Each of the lines below must be written out exactly as shown.

○ ○ ○

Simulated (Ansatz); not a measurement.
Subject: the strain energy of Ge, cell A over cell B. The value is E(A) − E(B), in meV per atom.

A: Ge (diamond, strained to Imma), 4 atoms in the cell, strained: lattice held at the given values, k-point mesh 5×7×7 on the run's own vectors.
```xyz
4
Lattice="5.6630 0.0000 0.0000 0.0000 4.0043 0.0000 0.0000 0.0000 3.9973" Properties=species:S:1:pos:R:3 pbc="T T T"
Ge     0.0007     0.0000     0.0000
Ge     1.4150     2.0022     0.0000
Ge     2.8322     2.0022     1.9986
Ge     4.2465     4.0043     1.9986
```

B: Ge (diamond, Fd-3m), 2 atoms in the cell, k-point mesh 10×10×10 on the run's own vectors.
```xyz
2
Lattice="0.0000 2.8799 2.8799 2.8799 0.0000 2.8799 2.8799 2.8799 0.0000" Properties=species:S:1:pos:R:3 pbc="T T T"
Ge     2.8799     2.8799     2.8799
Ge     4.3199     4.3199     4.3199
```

○ ○ ○

__Reply__
Simulated (Ansatz); not a measurement.
Subject: the strain energy of Ge, cell A over cell B. The value is E(A) − E(B), in meV per atom.

A: Ge (diamond, strained to Imma), 4 atoms in the cell, strained: lattice held at the given values, k-point mesh 5×7×7 on the run's own vectors.
```xyz
4
Lattice="5.6630 0.0000 0.0000 0.0000 4.0043 0.0000 0.0000 0.0000 3.9973" Properties=species:S:1:pos:R:3 pbc="T T T"
Ge     0.0007     0.0000     0.0000
Ge     1.4150     2.0022     0.0000
Ge     2.8322     2.0022     1.9986
Ge     4.2465     4.0043     1.9986
```

B: Ge (diamond, Fd-3m), 2 atoms in the cell, k-point mesh 10×10×10 on the run's own vectors.
```xyz
2
Lattice="0.0000 2.8799 2.8799 2.8799 0.0000 2.8799 2.8799 2.8799 0.0000" Properties=species:S:1:pos:R:3 pbc="T T T"
Ge     2.8799     2.8799     2.8799
Ge     4.3199     4.3199     4.3199
```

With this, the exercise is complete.